* Requirement: Within the records below is a range that opens at the line with "along one coordinate**" and closes at the line with "The 6 runs differ". Return that range word for word, both ends included, and only that range.

------ Dataset ------
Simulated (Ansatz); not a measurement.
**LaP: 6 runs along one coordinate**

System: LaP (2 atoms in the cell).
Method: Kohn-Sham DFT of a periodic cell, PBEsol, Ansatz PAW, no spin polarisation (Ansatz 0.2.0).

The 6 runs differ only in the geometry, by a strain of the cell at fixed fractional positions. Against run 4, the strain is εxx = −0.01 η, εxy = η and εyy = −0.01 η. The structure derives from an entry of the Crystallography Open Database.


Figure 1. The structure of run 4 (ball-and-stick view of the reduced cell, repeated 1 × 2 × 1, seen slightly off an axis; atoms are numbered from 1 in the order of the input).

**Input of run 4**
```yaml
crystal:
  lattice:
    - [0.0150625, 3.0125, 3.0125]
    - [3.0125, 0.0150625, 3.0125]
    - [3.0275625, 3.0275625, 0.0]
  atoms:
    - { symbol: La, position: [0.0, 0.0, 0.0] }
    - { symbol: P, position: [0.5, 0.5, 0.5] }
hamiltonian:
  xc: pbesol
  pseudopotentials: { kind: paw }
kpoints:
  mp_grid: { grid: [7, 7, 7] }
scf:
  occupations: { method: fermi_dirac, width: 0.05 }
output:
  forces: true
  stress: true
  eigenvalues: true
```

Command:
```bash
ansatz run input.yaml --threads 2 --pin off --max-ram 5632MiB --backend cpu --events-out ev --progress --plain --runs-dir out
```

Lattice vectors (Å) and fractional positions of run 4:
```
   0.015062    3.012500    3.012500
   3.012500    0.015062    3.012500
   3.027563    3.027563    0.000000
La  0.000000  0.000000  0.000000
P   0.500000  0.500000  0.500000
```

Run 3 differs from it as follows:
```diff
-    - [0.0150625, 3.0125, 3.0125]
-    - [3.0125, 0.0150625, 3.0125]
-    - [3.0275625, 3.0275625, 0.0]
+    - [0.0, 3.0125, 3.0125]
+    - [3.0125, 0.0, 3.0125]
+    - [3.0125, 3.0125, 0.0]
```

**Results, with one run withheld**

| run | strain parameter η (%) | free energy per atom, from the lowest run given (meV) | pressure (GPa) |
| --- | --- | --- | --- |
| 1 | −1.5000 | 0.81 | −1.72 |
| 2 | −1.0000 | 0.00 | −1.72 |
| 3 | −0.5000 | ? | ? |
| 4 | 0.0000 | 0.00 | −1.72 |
------

* Worked solution:
**LaP: 6 runs along one coordinate**

System: LaP (2 atoms in the cell).
Method: Kohn-Sham DFT of a periodic cell, PBEsol, Ansatz PAW, no spin polarisation (Ansatz 0.2.0).

The 6 runs differ only in the geometry, by a strain of the cell at fixed fractional positions. Against run 4, the strain is εxx = −0.01 η, εxy = η and εyy = −0.01 η. The structure derives from an entry of the Crystallography Open Database.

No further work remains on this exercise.